» Information shown
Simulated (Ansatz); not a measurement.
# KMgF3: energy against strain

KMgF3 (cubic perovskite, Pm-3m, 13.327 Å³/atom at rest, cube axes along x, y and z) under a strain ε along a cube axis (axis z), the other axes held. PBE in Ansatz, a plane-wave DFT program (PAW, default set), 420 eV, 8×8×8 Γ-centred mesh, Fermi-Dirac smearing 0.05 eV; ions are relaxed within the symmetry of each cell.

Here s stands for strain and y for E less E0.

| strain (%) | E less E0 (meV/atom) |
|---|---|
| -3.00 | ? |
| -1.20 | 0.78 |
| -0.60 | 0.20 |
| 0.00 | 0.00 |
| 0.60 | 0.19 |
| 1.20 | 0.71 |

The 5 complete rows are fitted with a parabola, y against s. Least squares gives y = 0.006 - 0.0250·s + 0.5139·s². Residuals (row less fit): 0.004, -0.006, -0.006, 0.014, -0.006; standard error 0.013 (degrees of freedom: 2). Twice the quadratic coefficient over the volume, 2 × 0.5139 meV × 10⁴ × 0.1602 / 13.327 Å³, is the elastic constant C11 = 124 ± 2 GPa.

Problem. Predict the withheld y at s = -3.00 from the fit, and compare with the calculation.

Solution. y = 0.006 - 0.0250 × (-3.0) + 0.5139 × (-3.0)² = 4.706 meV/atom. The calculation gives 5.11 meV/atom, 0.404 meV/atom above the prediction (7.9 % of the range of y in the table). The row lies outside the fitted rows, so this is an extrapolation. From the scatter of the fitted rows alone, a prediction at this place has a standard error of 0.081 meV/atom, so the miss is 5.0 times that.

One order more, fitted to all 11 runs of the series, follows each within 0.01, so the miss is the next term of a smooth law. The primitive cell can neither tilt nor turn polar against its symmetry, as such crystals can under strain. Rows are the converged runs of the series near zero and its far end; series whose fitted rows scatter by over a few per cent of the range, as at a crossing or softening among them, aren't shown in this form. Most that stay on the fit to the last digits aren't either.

» Exercise
Return the lines of the listing above exactly as they appear, starting with the first and stopping after the line that holds "Solution. y = 0.006".

» Exercise answer
Simulated (Ansatz); not a measurement.
# KMgF3: energy against strain

KMgF3 (cubic perovskite, Pm-3m, 13.327 Å³/atom at rest, cube axes along x, y and z) under a strain ε along a cube axis (axis z), the other axes held. PBE in Ansatz, a plane-wave DFT program (PAW, default set), 420 eV, 8×8×8 Γ-centred mesh, Fermi-Dirac smearing 0.05 eV; ions are relaxed within the symmetry of each cell.

Here s stands for strain and y for E less E0.

| strain (%) | E less E0 (meV/atom) |
|---|---|
| -3.00 | ? |
| -1.20 | 0.78 |
| -0.60 | 0.20 |
| 0.00 | 0.00 |
| 0.60 | 0.19 |
| 1.20 | 0.71 |

The 5 complete rows are fitted with a parabola, y against s. Least squares gives y = 0.006 - 0.0250·s + 0.5139·s². Residuals (row less fit): 0.004, -0.006, -0.006, 0.014, -0.006; standard error 0.013 (degrees of freedom: 2). Twice the quadratic coefficient over the volume, 2 × 0.5139 meV × 10⁴ × 0.1602 / 13.327 Å³, is the elastic constant C11 = 124 ± 2 GPa.

Problem. Predict the withheld y at s = -3.00 from the fit, and compare with the calculation.

Solution. y = 0.006 - 0.0250 × (-3.0) + 0.5139 × (-3.0)² = 4.706 meV/atom. The calculation gives 5.11 meV/atom, 0.404 meV/atom above the prediction (7.9 % of the range of y in the table). The row lies outside the fitted rows, so this is an extrapolation. From the scatter of the fitted rows alone, a prediction at this place has a standard error of 0.081 meV/atom, so the miss is 5.0 times that.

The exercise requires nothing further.